### ASSIGNED TASK
The data must be returned exactly. No line may be left out.

——

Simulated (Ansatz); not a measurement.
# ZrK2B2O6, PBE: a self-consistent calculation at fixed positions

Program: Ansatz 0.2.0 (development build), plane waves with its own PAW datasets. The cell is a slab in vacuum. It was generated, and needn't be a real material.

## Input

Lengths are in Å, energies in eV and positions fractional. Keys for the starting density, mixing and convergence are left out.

——

### EXPECTED ANSWER
Simulated (Ansatz); not a measurement.
# ZrK2B2O6, PBE: a self-consistent calculation at fixed positions

Program: Ansatz 0.2.0 (development build), plane waves with its own PAW datasets. The cell is a slab in vacuum. It was generated, and needn't be a real material.

## Input

Lengths are in Å, energies in eV and positions fractional. Keys for the starting density, mixing and convergence are left out.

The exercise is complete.